WORK TASK: In the entries that follow, find the line containing "Geometry: a computed", then output exactly every line from the first through that one.

GIVEN ENTRIES:
--------------------------------------------------

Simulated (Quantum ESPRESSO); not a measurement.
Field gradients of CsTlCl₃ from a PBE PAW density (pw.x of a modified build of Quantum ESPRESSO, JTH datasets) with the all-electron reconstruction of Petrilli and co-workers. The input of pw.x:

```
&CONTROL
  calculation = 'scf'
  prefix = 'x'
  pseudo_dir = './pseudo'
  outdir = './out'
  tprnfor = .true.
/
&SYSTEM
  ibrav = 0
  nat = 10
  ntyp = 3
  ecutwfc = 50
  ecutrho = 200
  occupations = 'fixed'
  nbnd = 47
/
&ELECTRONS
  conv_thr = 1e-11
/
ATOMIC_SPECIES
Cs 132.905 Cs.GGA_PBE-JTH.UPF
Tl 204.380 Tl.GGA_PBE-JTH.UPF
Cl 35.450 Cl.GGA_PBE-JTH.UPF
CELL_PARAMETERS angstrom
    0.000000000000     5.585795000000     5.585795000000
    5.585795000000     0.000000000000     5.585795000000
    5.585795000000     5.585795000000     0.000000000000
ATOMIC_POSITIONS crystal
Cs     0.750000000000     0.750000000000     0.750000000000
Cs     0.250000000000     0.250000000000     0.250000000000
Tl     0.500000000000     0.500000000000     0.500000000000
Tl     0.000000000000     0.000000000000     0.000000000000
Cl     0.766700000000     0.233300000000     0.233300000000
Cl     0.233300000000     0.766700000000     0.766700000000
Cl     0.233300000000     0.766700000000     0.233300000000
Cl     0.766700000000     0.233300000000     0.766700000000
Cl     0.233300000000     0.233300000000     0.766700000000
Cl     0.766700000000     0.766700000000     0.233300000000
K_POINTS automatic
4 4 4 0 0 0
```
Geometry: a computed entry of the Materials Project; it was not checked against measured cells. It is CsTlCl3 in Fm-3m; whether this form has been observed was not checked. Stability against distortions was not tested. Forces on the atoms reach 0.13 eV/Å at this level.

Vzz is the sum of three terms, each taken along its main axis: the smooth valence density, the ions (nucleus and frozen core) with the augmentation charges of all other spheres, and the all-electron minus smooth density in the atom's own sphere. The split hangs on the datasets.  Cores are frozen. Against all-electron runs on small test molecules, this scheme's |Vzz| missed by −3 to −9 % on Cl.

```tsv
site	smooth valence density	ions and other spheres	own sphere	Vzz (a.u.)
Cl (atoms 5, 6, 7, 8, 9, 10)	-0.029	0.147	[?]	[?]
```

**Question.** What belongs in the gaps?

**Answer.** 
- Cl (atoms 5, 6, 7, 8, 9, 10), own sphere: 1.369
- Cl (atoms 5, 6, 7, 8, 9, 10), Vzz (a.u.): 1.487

--------------------------------------------------

EXERCISE RESPONSE:
Simulated (Quantum ESPRESSO); not a measurement.
Field gradients of CsTlCl₃ from a PBE PAW density (pw.x of a modified build of Quantum ESPRESSO, JTH datasets) with the all-electron reconstruction of Petrilli and co-workers. The input of pw.x:

```
&CONTROL
  calculation = 'scf'
  prefix = 'x'
  pseudo_dir = './pseudo'
  outdir = './out'
  tprnfor = .true.
/
&SYSTEM
  ibrav = 0
  nat = 10
  ntyp = 3
  ecutwfc = 50
  ecutrho = 200
  occupations = 'fixed'
  nbnd = 47
/
&ELECTRONS
  conv_thr = 1e-11
/
ATOMIC_SPECIES
Cs 132.905 Cs.GGA_PBE-JTH.UPF
Tl 204.380 Tl.GGA_PBE-JTH.UPF
Cl 35.450 Cl.GGA_PBE-JTH.UPF
CELL_PARAMETERS angstrom
    0.000000000000     5.585795000000     5.585795000000
    5.585795000000     0.000000000000     5.585795000000
    5.585795000000     5.585795000000     0.000000000000
ATOMIC_POSITIONS crystal
Cs     0.750000000000     0.750000000000     0.750000000000
Cs     0.250000000000     0.250000000000     0.250000000000
Tl     0.500000000000     0.500000000000     0.500000000000
Tl     0.000000000000     0.000000000000     0.000000000000
Cl     0.766700000000     0.233300000000     0.233300000000
Cl     0.233300000000     0.766700000000     0.766700000000
Cl     0.233300000000     0.766700000000     0.233300000000
Cl     0.766700000000     0.233300000000     0.766700000000
Cl     0.233300000000     0.233300000000     0.766700000000
Cl     0.766700000000     0.766700000000     0.233300000000
K_POINTS automatic
4 4 4 0 0 0
```
Geometry: a computed entry of the Materials Project; it was not checked against measured cells. It is CsTlCl3 in Fm-3m; whether this form has been observed was not checked. Stability against distortions was not tested. Forces on the atoms reach 0.13 eV/Å at this level.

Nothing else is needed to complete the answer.